Activity:
Set down exactly the lines of the records from the top to the line containing "C3H7B has 11"; include both.

Extracted information:
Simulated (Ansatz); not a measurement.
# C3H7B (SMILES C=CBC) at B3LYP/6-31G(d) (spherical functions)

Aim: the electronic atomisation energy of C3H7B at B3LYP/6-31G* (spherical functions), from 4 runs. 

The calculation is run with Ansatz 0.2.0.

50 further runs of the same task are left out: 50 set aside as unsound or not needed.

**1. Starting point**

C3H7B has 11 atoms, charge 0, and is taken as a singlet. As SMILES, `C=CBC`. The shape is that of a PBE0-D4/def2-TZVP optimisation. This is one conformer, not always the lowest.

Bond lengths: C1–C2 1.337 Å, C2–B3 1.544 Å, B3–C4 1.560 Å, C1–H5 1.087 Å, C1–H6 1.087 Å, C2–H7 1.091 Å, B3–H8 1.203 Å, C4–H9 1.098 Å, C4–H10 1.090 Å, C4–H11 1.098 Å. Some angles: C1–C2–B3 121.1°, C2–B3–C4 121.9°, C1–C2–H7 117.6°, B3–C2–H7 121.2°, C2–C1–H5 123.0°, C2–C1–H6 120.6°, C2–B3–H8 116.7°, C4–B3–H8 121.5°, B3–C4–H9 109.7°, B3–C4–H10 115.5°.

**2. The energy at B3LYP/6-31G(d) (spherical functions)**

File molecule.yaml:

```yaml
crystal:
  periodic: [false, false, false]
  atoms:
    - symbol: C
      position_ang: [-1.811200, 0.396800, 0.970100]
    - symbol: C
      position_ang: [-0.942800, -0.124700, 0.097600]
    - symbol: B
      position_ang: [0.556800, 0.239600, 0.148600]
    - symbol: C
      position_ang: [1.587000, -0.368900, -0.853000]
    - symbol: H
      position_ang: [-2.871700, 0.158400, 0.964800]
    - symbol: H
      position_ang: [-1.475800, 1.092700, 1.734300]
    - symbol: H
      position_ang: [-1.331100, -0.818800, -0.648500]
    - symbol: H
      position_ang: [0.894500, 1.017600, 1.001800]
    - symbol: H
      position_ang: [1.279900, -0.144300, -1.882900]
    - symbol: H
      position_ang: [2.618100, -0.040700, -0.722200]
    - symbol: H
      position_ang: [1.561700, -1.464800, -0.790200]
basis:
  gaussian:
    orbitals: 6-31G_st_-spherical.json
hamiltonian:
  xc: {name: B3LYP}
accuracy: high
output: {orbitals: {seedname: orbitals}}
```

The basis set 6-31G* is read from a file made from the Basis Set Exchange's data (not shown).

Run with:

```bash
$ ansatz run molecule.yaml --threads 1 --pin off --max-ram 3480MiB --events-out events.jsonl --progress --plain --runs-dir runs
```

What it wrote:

Written answer:
Simulated (Ansatz); not a measurement.
# C3H7B (SMILES C=CBC) at B3LYP/6-31G(d) (spherical functions)

Aim: the electronic atomisation energy of C3H7B at B3LYP/6-31G* (spherical functions), from 4 runs. 

The calculation is run with Ansatz 0.2.0.

50 further runs of the same task are left out: 50 set aside as unsound or not needed.

**1. Starting point**

C3H7B has 11 atoms, charge 0, and is taken as a singlet. As SMILES, `C=CBC`. The shape is that of a PBE0-D4/def2-TZVP optimisation. This is one conformer, not always the lowest.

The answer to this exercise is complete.